--- START ---

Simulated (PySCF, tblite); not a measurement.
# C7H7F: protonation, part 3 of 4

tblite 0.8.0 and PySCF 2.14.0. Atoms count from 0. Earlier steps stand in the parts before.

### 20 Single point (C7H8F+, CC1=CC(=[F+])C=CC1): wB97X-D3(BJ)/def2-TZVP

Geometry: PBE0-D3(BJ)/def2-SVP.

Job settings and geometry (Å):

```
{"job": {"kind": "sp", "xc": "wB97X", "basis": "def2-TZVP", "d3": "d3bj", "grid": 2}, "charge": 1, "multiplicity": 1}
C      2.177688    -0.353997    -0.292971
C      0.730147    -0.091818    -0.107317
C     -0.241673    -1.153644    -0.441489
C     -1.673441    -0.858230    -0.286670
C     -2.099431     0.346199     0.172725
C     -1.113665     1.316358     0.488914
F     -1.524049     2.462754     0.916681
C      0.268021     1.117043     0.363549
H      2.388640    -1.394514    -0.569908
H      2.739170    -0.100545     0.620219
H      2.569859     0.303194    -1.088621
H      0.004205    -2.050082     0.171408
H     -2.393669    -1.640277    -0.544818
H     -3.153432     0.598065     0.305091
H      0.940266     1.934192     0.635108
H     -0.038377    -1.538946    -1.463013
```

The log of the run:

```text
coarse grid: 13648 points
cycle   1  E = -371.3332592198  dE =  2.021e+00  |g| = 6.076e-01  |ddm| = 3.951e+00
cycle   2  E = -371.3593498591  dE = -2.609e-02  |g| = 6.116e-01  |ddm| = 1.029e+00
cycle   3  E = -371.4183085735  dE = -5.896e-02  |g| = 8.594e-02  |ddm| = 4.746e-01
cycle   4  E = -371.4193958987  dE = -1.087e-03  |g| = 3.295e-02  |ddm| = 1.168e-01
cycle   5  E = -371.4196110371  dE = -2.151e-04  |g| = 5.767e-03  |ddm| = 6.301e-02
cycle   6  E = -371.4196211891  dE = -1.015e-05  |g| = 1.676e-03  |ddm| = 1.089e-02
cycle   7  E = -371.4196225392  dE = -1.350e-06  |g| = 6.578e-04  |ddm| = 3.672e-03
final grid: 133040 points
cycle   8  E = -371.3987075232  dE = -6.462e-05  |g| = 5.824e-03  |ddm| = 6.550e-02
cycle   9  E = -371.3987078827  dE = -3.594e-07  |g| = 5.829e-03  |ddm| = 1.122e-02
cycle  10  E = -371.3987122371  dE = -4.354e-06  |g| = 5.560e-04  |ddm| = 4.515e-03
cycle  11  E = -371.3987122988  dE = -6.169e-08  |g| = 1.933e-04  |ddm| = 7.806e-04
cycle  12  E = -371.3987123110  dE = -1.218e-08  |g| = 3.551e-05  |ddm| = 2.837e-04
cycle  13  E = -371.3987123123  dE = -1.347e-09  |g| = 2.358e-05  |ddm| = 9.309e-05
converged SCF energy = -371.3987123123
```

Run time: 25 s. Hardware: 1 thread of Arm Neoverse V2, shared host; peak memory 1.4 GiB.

--- END ---

Brief> From the first line of the records above to the line that contains "### 20 Single", quote each line exactly.

Written response>
Simulated (PySCF, tblite); not a measurement.
# C7H7F: protonation, part 3 of 4

tblite 0.8.0 and PySCF 2.14.0. Atoms count from 0. Earlier steps stand in the parts before.

### 20 Single point (C7H8F+, CC1=CC(=[F+])C=CC1): wB97X-D3(BJ)/def2-TZVP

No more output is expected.